→ Action item
The reply should be an exact transcription of every record.

===== Dataset content

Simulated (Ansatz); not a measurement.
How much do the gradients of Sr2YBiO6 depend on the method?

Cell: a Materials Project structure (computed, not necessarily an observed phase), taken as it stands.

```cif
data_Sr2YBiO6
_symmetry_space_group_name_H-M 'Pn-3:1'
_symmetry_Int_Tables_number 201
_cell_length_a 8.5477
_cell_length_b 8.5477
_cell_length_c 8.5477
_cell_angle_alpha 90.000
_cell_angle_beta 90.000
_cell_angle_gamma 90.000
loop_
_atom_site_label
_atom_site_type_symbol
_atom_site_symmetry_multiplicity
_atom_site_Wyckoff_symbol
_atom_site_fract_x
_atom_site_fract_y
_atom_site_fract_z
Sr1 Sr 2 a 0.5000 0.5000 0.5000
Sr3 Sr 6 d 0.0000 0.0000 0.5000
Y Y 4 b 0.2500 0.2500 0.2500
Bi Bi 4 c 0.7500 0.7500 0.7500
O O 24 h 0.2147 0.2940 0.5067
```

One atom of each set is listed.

==========

→ Written solution
Simulated (Ansatz); not a measurement.
How much do the gradients of Sr2YBiO6 depend on the method?

Cell: a Materials Project structure (computed, not necessarily an observed phase), taken as it stands.

```cif
data_Sr2YBiO6
_symmetry_space_group_name_H-M 'Pn-3:1'
_symmetry_Int_Tables_number 201
_cell_length_a 8.5477
_cell_length_b 8.5477
_cell_length_c 8.5477
_cell_angle_alpha 90.000
_cell_angle_beta 90.000
_cell_angle_gamma 90.000
loop_
_atom_site_label
_atom_site_type_symbol
_atom_site_symmetry_multiplicity
_atom_site_Wyckoff_symbol
_atom_site_fract_x
_atom_site_fract_y
_atom_site_fract_z
Sr1 Sr 2 a 0.5000 0.5000 0.5000
Sr3 Sr 6 d 0.0000 0.0000 0.5000
Y Y 4 b 0.2500 0.2500 0.2500
Bi Bi 4 c 0.7500 0.7500 0.7500
O O 24 h 0.2147 0.2940 0.5067
```

One atom of each set is listed.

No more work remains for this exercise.